■ **Records supplied**
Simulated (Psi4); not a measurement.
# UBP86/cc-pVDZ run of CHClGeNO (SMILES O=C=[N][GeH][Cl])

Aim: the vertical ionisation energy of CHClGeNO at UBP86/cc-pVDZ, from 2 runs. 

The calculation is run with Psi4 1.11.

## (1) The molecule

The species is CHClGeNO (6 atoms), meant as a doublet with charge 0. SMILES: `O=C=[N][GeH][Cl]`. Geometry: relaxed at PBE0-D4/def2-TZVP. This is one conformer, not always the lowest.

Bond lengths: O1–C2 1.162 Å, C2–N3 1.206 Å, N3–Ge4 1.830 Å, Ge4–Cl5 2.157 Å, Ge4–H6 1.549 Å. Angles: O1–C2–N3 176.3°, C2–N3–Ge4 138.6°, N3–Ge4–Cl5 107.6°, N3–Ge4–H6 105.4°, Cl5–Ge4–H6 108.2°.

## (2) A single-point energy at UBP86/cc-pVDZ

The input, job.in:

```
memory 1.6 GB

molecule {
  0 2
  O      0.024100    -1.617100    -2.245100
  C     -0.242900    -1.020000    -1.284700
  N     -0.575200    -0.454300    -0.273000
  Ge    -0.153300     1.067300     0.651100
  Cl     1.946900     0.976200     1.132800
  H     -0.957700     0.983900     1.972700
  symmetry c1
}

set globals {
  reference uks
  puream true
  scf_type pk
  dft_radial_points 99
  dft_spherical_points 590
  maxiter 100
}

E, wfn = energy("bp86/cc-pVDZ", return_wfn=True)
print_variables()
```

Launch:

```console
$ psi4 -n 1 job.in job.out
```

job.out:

■ **Requirement**
Produce an exact copy of the whole listing.

■ **Task output**
Simulated (Psi4); not a measurement.
# UBP86/cc-pVDZ run of CHClGeNO (SMILES O=C=[N][GeH][Cl])

Aim: the vertical ionisation energy of CHClGeNO at UBP86/cc-pVDZ, from 2 runs. 

The calculation is run with Psi4 1.11.

## (1) The molecule

The species is CHClGeNO (6 atoms), meant as a doublet with charge 0. SMILES: `O=C=[N][GeH][Cl]`. Geometry: relaxed at PBE0-D4/def2-TZVP. This is one conformer, not always the lowest.

Bond lengths: O1–C2 1.162 Å, C2–N3 1.206 Å, N3–Ge4 1.830 Å, Ge4–Cl5 2.157 Å, Ge4–H6 1.549 Å. Angles: O1–C2–N3 176.3°, C2–N3–Ge4 138.6°, N3–Ge4–Cl5 107.6°, N3–Ge4–H6 105.4°, Cl5–Ge4–H6 108.2°.

## (2) A single-point energy at UBP86/cc-pVDZ

The input, job.in:

```
memory 1.6 GB

molecule {
  0 2
  O      0.024100    -1.617100    -2.245100
  C     -0.242900    -1.020000    -1.284700
  N     -0.575200    -0.454300    -0.273000
  Ge    -0.153300     1.067300     0.651100
  Cl     1.946900     0.976200     1.132800
  H     -0.957700     0.983900     1.972700
  symmetry c1
}

set globals {
  reference uks
  puream true
  scf_type pk
  dft_radial_points 99
  dft_spherical_points 590
  maxiter 100
}

E, wfn = energy("bp86/cc-pVDZ", return_wfn=True)
print_variables()
```

Launch:

```console
$ psi4 -n 1 job.in job.out
```

job.out:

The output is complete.